Records shown:
——————————

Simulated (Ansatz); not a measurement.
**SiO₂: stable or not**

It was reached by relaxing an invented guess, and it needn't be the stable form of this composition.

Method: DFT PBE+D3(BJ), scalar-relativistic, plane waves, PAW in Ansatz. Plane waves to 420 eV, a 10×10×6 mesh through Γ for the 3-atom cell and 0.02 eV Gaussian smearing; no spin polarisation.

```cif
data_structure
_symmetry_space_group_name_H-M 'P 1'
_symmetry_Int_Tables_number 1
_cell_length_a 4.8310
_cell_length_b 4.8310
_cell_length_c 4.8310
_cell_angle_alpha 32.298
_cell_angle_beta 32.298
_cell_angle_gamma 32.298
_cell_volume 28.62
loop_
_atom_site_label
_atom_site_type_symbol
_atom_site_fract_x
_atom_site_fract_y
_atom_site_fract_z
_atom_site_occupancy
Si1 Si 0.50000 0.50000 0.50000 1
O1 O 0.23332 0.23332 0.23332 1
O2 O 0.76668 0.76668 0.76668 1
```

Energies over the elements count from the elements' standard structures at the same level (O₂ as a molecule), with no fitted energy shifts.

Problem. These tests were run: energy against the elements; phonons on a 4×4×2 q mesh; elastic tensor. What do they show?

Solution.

——————————

Brief: An exact written copy of every entry is the required answer.

Reply:
Simulated (Ansatz); not a measurement.
**SiO₂: stable or not**

It was reached by relaxing an invented guess, and it needn't be the stable form of this composition.

Method: DFT PBE+D3(BJ), scalar-relativistic, plane waves, PAW in Ansatz. Plane waves to 420 eV, a 10×10×6 mesh through Γ for the 3-atom cell and 0.02 eV Gaussian smearing; no spin polarisation.

```cif
data_structure
_symmetry_space_group_name_H-M 'P 1'
_symmetry_Int_Tables_number 1
_cell_length_a 4.8310
_cell_length_b 4.8310
_cell_length_c 4.8310
_cell_angle_alpha 32.298
_cell_angle_beta 32.298
_cell_angle_gamma 32.298
_cell_volume 28.62
loop_
_atom_site_label
_atom_site_type_symbol
_atom_site_fract_x
_atom_site_fract_y
_atom_site_fract_z
_atom_site_occupancy
Si1 Si 0.50000 0.50000 0.50000 1
O1 O 0.23332 0.23332 0.23332 1
O2 O 0.76668 0.76668 0.76668 1
```

Energies over the elements count from the elements' standard structures at the same level (O₂ as a molecule), with no fitted energy shifts.

Problem. These tests were run: energy against the elements; phonons on a 4×4×2 q mesh; elastic tensor. What do they show?

Solution.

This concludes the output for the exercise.